__Work request__: The records that follow should be retyped word for word.

======
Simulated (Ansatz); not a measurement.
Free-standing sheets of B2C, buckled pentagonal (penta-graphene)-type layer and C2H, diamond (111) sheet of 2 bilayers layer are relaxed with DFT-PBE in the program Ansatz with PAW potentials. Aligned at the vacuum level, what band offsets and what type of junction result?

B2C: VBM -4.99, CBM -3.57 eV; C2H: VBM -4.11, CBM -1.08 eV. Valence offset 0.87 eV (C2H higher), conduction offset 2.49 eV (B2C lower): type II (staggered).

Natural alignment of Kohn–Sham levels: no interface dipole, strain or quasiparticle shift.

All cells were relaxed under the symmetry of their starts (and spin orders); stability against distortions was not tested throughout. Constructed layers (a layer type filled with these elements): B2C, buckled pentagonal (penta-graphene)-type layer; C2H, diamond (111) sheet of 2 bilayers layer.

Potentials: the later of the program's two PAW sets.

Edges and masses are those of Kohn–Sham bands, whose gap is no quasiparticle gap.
======

__Result__:
Simulated (Ansatz); not a measurement.
Free-standing sheets of B2C, buckled pentagonal (penta-graphene)-type layer and C2H, diamond (111) sheet of 2 bilayers layer are relaxed with DFT-PBE in the program Ansatz with PAW potentials. Aligned at the vacuum level, what band offsets and what type of junction result?

B2C: VBM -4.99, CBM -3.57 eV; C2H: VBM -4.11, CBM -1.08 eV. Valence offset 0.87 eV (C2H higher), conduction offset 2.49 eV (B2C lower): type II (staggered).

Natural alignment of Kohn–Sham levels: no interface dipole, strain or quasiparticle shift.

All cells were relaxed under the symmetry of their starts (and spin orders); stability against distortions was not tested throughout. Constructed layers (a layer type filled with these elements): B2C, buckled pentagonal (penta-graphene)-type layer; C2H, diamond (111) sheet of 2 bilayers layer.

Potentials: the later of the program's two PAW sets.

Edges and masses are those of Kohn–Sham bands, whose gap is no quasiparticle gap.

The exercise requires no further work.